- [REQUIREMENT]: For each line in the records, produce an exact copy.

:: EXTRACTED ENTRIES ::

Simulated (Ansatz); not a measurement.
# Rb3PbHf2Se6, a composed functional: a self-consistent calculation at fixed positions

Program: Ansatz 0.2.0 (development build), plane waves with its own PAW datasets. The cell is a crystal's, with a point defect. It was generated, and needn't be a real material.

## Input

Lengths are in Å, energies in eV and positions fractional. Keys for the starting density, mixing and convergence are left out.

:::

- [RESPONSE AREA]:
Simulated (Ansatz); not a measurement.
# Rb3PbHf2Se6, a composed functional: a self-consistent calculation at fixed positions

Program: Ansatz 0.2.0 (development build), plane waves with its own PAW datasets. The cell is a crystal's, with a point defect. It was generated, and needn't be a real material.

## Input

Lengths are in Å, energies in eV and positions fractional. Keys for the starting density, mixing and convergence are left out.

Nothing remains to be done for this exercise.